**WORK INSTRUCTION**
Transcribe everything in the records, dropping and changing nothing.

++++++++++

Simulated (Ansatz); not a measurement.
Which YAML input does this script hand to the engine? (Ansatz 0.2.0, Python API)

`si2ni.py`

++++++++++

**RESPONSE**
Simulated (Ansatz); not a measurement.
Which YAML input does this script hand to the engine? (Ansatz 0.2.0, Python API)

`si2ni.py`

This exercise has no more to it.